Brief: From the entries below, please output exactly the lines starting at the one containing "superlattice on ZnO**" and ending at the one containing "then -0.88 % |", both included.

Extracted data:
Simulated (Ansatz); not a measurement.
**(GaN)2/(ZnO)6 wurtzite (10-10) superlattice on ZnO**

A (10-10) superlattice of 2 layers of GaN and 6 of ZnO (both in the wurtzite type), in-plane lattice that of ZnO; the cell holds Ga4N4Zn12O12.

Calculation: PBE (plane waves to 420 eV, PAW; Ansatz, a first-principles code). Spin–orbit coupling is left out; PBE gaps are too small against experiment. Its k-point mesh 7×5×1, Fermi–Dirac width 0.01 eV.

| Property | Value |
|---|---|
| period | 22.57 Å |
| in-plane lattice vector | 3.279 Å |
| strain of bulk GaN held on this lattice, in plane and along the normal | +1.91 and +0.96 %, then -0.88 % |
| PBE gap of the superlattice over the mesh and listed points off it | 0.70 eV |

Your solution:
**(GaN)2/(ZnO)6 wurtzite (10-10) superlattice on ZnO**

A (10-10) superlattice of 2 layers of GaN and 6 of ZnO (both in the wurtzite type), in-plane lattice that of ZnO; the cell holds Ga4N4Zn12O12.

Calculation: PBE (plane waves to 420 eV, PAW; Ansatz, a first-principles code). Spin–orbit coupling is left out; PBE gaps are too small against experiment. Its k-point mesh 7×5×1, Fermi–Dirac width 0.01 eV.

| Property | Value |
|---|---|
| period | 22.57 Å |
| in-plane lattice vector | 3.279 Å |
| strain of bulk GaN held on this lattice, in plane and along the normal | +1.91 and +0.96 %, then -0.88 % |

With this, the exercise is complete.